REQUIREMENT
Within the listing below, please copy exactly the lines between the line holding "Figure 1. The" and the line holding "C2H3I, computed with", inclusive.

PROVIDED INFORMATION
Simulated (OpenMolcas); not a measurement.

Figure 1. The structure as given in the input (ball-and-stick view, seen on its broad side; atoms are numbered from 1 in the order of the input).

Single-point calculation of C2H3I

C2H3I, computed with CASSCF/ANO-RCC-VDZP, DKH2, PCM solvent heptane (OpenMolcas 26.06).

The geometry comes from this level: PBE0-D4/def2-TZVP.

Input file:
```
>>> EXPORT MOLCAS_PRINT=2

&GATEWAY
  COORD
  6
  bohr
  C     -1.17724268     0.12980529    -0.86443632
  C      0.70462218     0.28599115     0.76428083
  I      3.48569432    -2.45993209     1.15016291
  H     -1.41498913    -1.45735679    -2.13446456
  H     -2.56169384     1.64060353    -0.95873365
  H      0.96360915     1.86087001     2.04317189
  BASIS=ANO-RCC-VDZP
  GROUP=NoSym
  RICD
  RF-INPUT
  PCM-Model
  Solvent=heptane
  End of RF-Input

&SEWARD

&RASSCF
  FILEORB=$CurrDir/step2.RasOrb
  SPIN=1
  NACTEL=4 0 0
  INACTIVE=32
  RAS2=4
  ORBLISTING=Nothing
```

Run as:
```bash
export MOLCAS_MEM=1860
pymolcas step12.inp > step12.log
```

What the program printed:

EXPECTED ANSWER
Figure 1. The structure as given in the input (ball-and-stick view, seen on its broad side; atoms are numbered from 1 in the order of the input).

Single-point calculation of C2H3I

C2H3I, computed with CASSCF/ANO-RCC-VDZP, DKH2, PCM solvent heptane (OpenMolcas 26.06).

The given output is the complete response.